• Work item
In the reply, include exactly the lines of the entries below from the first to the line with "The calculation finished", that line included.

::: Data extract :::
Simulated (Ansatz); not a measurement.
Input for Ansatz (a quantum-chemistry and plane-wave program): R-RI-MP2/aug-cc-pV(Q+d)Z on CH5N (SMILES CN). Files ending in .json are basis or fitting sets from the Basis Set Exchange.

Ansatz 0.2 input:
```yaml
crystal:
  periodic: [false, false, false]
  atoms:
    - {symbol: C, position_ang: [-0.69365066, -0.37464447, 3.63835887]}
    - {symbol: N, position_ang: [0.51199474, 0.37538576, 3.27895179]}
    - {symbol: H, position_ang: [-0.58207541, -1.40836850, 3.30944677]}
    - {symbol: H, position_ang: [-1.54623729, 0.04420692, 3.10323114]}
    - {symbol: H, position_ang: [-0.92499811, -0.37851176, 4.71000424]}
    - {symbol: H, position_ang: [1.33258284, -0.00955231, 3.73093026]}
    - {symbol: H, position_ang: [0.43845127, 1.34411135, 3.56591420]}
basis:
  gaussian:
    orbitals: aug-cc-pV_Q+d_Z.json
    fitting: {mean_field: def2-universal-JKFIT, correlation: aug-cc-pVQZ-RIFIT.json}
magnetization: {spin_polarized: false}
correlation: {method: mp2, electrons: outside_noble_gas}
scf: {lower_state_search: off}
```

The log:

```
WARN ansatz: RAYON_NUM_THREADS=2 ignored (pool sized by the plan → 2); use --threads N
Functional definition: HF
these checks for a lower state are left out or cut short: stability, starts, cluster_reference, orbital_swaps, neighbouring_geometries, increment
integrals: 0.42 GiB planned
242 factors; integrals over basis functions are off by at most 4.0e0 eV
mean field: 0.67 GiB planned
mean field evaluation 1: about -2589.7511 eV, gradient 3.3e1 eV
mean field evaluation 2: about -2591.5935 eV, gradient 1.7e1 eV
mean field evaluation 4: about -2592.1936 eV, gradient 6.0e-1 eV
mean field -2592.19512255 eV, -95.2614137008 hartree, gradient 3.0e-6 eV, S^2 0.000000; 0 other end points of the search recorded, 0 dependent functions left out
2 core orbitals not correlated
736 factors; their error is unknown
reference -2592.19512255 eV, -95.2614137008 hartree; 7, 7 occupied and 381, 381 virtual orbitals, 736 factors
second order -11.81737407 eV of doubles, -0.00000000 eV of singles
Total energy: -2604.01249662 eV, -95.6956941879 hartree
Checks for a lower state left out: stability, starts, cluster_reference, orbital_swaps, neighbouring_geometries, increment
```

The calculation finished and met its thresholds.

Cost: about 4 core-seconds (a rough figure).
:::

• Your response
Simulated (Ansatz); not a measurement.
Input for Ansatz (a quantum-chemistry and plane-wave program): R-RI-MP2/aug-cc-pV(Q+d)Z on CH5N (SMILES CN). Files ending in .json are basis or fitting sets from the Basis Set Exchange.

Ansatz 0.2 input:
```yaml
crystal:
  periodic: [false, false, false]
  atoms:
    - {symbol: C, position_ang: [-0.69365066, -0.37464447, 3.63835887]}
    - {symbol: N, position_ang: [0.51199474, 0.37538576, 3.27895179]}
    - {symbol: H, position_ang: [-0.58207541, -1.40836850, 3.30944677]}
    - {symbol: H, position_ang: [-1.54623729, 0.04420692, 3.10323114]}
    - {symbol: H, position_ang: [-0.92499811, -0.37851176, 4.71000424]}
    - {symbol: H, position_ang: [1.33258284, -0.00955231, 3.73093026]}
    - {symbol: H, position_ang: [0.43845127, 1.34411135, 3.56591420]}
basis:
  gaussian:
    orbitals: aug-cc-pV_Q+d_Z.json
    fitting: {mean_field: def2-universal-JKFIT, correlation: aug-cc-pVQZ-RIFIT.json}
magnetization: {spin_polarized: false}
correlation: {method: mp2, electrons: outside_noble_gas}
scf: {lower_state_search: off}
```

The log:

```
WARN ansatz: RAYON_NUM_THREADS=2 ignored (pool sized by the plan → 2); use --threads N
Functional definition: HF
these checks for a lower state are left out or cut short: stability, starts, cluster_reference, orbital_swaps, neighbouring_geometries, increment
integrals: 0.42 GiB planned
242 factors; integrals over basis functions are off by at most 4.0e0 eV
mean field: 0.67 GiB planned
mean field evaluation 1: about -2589.7511 eV, gradient 3.3e1 eV
mean field evaluation 2: about -2591.5935 eV, gradient 1.7e1 eV
mean field evaluation 4: about -2592.1936 eV, gradient 6.0e-1 eV
mean field -2592.19512255 eV, -95.2614137008 hartree, gradient 3.0e-6 eV, S^2 0.000000; 0 other end points of the search recorded, 0 dependent functions left out
2 core orbitals not correlated
736 factors; their error is unknown
reference -2592.19512255 eV, -95.2614137008 hartree; 7, 7 occupied and 381, 381 virtual orbitals, 736 factors
second order -11.81737407 eV of doubles, -0.00000000 eV of singles
Total energy: -2604.01249662 eV, -95.6956941879 hartree
Checks for a lower state left out: stability, starts, cluster_reference, orbital_swaps, neighbouring_geometries, increment
```

The calculation finished and met its thresholds.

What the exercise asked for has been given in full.